● WORK REQUEST:
Make a verbatim copy of all the records.

(SUPPLIED ENTRIES)

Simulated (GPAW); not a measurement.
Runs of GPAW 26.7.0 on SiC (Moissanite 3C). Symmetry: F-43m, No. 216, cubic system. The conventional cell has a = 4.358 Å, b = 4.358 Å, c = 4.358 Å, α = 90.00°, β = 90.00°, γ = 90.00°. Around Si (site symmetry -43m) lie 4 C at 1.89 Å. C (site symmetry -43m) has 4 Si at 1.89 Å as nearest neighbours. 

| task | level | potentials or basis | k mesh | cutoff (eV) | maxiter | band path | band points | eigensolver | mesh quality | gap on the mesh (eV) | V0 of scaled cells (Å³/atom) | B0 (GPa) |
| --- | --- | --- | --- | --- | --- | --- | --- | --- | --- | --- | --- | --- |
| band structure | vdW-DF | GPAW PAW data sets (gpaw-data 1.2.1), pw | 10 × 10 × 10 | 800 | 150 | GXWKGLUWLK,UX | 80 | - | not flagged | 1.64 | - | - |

(End SUPPLIED ENTRIES)

● PROBLEM SOLUTION:
Simulated (GPAW); not a measurement.
Runs of GPAW 26.7.0 on SiC (Moissanite 3C). Symmetry: F-43m, No. 216, cubic system. The conventional cell has a = 4.358 Å, b = 4.358 Å, c = 4.358 Å, α = 90.00°, β = 90.00°, γ = 90.00°. Around Si (site symmetry -43m) lie 4 C at 1.89 Å. C (site symmetry -43m) has 4 Si at 1.89 Å as nearest neighbours. 

| task | level | potentials or basis | k mesh | cutoff (eV) | maxiter | band path | band points | eigensolver | mesh quality | gap on the mesh (eV) | V0 of scaled cells (Å³/atom) | B0 (GPa) |
| --- | --- | --- | --- | --- | --- | --- | --- | --- | --- | --- | --- | --- |
| band structure | vdW-DF | GPAW PAW data sets (gpaw-data 1.2.1), pw | 10 × 10 × 10 | 800 | 150 | GXWKGLUWLK,UX | 80 | - | not flagged | 1.64 | - | - |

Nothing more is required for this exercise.